══════════════════════════════
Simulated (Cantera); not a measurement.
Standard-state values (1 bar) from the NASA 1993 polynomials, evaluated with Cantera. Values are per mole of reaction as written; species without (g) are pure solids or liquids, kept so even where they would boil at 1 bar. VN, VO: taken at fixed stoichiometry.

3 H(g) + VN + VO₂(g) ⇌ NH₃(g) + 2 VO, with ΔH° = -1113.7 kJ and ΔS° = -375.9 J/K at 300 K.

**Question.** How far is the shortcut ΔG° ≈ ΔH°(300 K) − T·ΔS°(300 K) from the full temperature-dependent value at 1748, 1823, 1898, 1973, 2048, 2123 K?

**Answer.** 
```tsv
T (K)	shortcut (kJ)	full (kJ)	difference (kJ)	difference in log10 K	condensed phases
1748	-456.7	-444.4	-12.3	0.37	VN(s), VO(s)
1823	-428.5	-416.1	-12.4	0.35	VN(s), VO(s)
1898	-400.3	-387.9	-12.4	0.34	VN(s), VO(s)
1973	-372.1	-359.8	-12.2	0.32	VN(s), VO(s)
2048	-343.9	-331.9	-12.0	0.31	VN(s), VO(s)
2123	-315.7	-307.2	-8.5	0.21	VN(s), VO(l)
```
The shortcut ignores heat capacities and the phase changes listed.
══════════════════════════════

## REQUIREMENT
Copy out each line of the material and keep every word unchanged.

## EXERCISE SOLUTION
Simulated (Cantera); not a measurement.
Standard-state values (1 bar) from the NASA 1993 polynomials, evaluated with Cantera. Values are per mole of reaction as written; species without (g) are pure solids or liquids, kept so even where they would boil at 1 bar. VN, VO: taken at fixed stoichiometry.

3 H(g) + VN + VO₂(g) ⇌ NH₃(g) + 2 VO, with ΔH° = -1113.7 kJ and ΔS° = -375.9 J/K at 300 K.

**Question.** How far is the shortcut ΔG° ≈ ΔH°(300 K) − T·ΔS°(300 K) from the full temperature-dependent value at 1748, 1823, 1898, 1973, 2048, 2123 K?

**Answer.** 
```tsv
T (K)	shortcut (kJ)	full (kJ)	difference (kJ)	difference in log10 K	condensed phases
1748	-456.7	-444.4	-12.3	0.37	VN(s), VO(s)
1823	-428.5	-416.1	-12.4	0.35	VN(s), VO(s)
1898	-400.3	-387.9	-12.4	0.34	VN(s), VO(s)
1973	-372.1	-359.8	-12.2	0.32	VN(s), VO(s)
2048	-343.9	-331.9	-12.0	0.31	VN(s), VO(s)
2123	-315.7	-307.2	-8.5	0.21	VN(s), VO(l)
```
The shortcut ignores heat capacities and the phase changes listed.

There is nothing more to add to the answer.